▶ Exercise data:
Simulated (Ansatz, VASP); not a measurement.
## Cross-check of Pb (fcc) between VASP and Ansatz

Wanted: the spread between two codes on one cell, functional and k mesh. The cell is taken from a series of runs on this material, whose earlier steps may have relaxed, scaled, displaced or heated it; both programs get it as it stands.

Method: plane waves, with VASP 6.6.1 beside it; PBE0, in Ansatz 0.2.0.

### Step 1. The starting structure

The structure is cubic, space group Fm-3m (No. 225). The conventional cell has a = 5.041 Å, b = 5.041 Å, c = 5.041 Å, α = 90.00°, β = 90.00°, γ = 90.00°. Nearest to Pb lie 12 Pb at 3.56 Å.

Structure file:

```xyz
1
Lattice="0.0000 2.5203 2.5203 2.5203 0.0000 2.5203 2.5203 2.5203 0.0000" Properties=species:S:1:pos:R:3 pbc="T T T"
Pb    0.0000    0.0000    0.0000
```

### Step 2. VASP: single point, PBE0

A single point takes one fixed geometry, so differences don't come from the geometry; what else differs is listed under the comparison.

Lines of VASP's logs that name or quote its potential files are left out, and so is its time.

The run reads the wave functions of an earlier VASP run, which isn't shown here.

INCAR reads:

▶ Required action: Recreate the full listing above precisely.

▶ Exercise response:
Simulated (Ansatz, VASP); not a measurement.
## Cross-check of Pb (fcc) between VASP and Ansatz

Wanted: the spread between two codes on one cell, functional and k mesh. The cell is taken from a series of runs on this material, whose earlier steps may have relaxed, scaled, displaced or heated it; both programs get it as it stands.

Method: plane waves, with VASP 6.6.1 beside it; PBE0, in Ansatz 0.2.0.

### Step 1. The starting structure

The structure is cubic, space group Fm-3m (No. 225). The conventional cell has a = 5.041 Å, b = 5.041 Å, c = 5.041 Å, α = 90.00°, β = 90.00°, γ = 90.00°. Nearest to Pb lie 12 Pb at 3.56 Å.

Structure file:

```xyz
1
Lattice="0.0000 2.5203 2.5203 2.5203 0.0000 2.5203 2.5203 2.5203 0.0000" Properties=species:S:1:pos:R:3 pbc="T T T"
Pb    0.0000    0.0000    0.0000
```

### Step 2. VASP: single point, PBE0

A single point takes one fixed geometry, so differences don't come from the geometry; what else differs is listed under the comparison.

Lines of VASP's logs that name or quote its potential files are left out, and so is its time.

The run reads the wave functions of an earlier VASP run, which isn't shown here.

INCAR reads:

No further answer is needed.